▶ **Data for review**
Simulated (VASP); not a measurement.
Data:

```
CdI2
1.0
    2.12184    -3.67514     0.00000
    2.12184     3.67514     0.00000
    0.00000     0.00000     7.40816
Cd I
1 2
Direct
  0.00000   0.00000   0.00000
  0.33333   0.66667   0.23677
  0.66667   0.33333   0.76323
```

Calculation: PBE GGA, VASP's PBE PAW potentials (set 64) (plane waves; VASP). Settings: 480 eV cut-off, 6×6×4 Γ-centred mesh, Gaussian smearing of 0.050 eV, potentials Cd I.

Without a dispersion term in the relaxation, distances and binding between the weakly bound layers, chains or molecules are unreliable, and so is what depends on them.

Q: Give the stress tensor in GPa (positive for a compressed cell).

▶ **Work task**
Output the entire listing exactly, including each line.

▶ **Problem solution**
Simulated (VASP); not a measurement.
Data:

```
CdI2
1.0
    2.12184    -3.67514     0.00000
    2.12184     3.67514     0.00000
    0.00000     0.00000     7.40816
Cd I
1 2
Direct
  0.00000   0.00000   0.00000
  0.33333   0.66667   0.23677
  0.66667   0.33333   0.76323
```

Calculation: PBE GGA, VASP's PBE PAW potentials (set 64) (plane waves; VASP). Settings: 480 eV cut-off, 6×6×4 Γ-centred mesh, Gaussian smearing of 0.050 eV, potentials Cd I.

Without a dispersion term in the relaxation, distances and binding between the weakly bound layers, chains or molecules are unreliable, and so is what depends on them.

Q: Give the stress tensor in GPa (positive for a compressed cell).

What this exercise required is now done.